Top of Information provided
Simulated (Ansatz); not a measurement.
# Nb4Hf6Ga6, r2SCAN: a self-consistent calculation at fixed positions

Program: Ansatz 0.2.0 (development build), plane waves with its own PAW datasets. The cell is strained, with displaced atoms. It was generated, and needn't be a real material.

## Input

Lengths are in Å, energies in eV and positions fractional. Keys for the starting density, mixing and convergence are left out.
Bottom of Information provided

* _Requirement_: All lines from the beginning of the entries through the line marked "# Nb4Hf6Ga6, r2SCAN: a" are to be output exactly; nothing else belongs in the answer.

* _Worked solution_:
Simulated (Ansatz); not a measurement.
# Nb4Hf6Ga6, r2SCAN: a self-consistent calculation at fixed positions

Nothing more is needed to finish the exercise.